▸ **Assigned task**: Exactly as they appear, copy the lines from the start of the entries below to the line containing "# Migration of F in AlP", both ends included.

▸ **Dataset excerpts**:
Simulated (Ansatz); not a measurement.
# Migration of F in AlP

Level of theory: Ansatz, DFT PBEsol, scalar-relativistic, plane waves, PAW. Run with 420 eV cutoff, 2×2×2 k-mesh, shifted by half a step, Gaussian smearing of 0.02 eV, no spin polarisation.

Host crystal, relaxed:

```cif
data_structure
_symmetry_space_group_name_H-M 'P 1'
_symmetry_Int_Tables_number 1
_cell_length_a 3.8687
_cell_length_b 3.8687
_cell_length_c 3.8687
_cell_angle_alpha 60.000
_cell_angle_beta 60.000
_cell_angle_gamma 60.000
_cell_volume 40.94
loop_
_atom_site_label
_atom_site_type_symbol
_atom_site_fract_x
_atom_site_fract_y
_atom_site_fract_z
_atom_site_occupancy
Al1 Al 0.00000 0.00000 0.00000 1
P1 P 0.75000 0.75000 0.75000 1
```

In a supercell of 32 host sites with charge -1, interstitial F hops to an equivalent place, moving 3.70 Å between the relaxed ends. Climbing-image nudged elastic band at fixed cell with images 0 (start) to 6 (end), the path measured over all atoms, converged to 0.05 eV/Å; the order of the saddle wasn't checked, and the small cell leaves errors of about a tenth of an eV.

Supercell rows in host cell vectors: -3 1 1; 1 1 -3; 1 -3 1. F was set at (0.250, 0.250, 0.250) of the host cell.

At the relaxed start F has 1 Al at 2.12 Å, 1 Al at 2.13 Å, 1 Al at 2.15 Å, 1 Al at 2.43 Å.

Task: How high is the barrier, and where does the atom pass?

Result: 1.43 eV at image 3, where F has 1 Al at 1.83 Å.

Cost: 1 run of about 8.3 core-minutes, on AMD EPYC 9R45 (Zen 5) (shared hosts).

▸ **Worked solution**:
Simulated (Ansatz); not a measurement.
# Migration of F in AlP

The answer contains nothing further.